* [Assigned task]: Copy all of the records below verbatim.

* [Supplied entries]:
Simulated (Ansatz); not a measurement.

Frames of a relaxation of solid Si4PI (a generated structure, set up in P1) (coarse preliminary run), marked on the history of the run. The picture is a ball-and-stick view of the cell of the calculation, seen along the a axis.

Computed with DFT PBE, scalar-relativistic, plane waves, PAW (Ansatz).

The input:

* [Your response]:
Simulated (Ansatz); not a measurement.

Frames of a relaxation of solid Si4PI (a generated structure, set up in P1) (coarse preliminary run), marked on the history of the run. The picture is a ball-and-stick view of the cell of the calculation, seen along the a axis.

Computed with DFT PBE, scalar-relativistic, plane waves, PAW (Ansatz).

The input:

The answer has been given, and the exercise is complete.